Dataset entries: Begin

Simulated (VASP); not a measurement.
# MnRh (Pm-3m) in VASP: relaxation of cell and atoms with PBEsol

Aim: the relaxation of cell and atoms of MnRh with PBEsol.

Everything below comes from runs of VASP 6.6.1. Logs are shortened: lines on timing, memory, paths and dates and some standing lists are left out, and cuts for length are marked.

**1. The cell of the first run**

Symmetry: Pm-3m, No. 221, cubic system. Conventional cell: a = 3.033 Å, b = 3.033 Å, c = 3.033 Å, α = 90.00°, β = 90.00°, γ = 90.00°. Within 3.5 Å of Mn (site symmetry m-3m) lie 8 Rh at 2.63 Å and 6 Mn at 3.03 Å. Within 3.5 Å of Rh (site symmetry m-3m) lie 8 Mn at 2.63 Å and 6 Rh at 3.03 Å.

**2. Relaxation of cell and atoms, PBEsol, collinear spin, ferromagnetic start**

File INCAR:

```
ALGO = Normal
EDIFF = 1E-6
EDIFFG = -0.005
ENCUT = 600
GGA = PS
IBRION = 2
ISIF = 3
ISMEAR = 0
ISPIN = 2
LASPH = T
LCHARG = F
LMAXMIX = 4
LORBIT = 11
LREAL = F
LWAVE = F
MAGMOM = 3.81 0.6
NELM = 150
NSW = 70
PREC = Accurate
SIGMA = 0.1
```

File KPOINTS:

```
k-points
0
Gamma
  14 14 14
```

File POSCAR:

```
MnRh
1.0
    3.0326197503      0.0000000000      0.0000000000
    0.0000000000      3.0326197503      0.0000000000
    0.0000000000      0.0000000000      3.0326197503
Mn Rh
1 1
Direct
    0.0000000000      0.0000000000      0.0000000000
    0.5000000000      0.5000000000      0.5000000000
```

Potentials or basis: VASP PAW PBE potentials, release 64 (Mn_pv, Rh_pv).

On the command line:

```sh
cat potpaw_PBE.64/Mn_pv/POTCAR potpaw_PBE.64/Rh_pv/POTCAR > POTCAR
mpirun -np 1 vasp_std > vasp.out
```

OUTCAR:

Dataset entries: End

- _Work instruction_:
Restate the records above verbatim up to and including the line containing "the first run**".

- _Exercise output_:
Simulated (VASP); not a measurement.
# MnRh (Pm-3m) in VASP: relaxation of cell and atoms with PBEsol

Aim: the relaxation of cell and atoms of MnRh with PBEsol.

Everything below comes from runs of VASP 6.6.1. Logs are shortened: lines on timing, memory, paths and dates and some standing lists are left out, and cuts for length are marked.

**1. The cell of the first run**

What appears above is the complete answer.